* **Work order**
Going from the top of the data below, give again each line through the one containing "Virtual-crystal alloy A(1-x)B(x)", both ends kept.

* **Given data**
==========

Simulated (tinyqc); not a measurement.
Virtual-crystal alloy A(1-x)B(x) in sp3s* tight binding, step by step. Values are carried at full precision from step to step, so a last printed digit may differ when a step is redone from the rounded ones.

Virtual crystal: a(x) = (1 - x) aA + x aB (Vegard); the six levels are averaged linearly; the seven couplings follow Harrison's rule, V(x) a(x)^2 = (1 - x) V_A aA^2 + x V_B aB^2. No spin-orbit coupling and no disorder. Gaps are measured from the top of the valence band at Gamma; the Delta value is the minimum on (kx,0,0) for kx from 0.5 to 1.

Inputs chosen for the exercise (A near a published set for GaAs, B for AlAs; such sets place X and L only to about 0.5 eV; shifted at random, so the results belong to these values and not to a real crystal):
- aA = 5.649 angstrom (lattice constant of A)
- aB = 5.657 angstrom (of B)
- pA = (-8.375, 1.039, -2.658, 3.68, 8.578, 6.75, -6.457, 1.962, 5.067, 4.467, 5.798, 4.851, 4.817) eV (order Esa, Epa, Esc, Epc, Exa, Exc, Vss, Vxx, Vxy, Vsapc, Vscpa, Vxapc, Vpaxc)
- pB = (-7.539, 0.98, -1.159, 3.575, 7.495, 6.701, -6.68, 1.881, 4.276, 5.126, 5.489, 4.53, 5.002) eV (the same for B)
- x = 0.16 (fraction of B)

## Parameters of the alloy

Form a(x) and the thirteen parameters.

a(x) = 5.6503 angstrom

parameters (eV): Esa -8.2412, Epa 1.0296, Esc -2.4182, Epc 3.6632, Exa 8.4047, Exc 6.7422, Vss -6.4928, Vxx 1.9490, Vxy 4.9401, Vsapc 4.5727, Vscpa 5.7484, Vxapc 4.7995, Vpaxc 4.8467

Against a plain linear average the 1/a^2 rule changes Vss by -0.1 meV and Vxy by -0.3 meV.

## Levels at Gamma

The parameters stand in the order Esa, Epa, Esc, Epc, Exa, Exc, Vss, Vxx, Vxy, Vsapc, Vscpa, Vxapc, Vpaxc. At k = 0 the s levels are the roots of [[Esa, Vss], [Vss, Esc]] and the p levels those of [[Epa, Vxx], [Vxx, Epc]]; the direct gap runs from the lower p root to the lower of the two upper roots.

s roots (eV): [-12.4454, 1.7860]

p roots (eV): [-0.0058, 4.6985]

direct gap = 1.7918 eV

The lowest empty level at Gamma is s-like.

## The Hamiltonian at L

==========

* **Written response**
Simulated (tinyqc); not a measurement.
Virtual-crystal alloy A(1-x)B(x) in sp3s* tight binding, step by step. Values are carried at full precision from step to step, so a last printed digit may differ when a step is redone from the rounded ones.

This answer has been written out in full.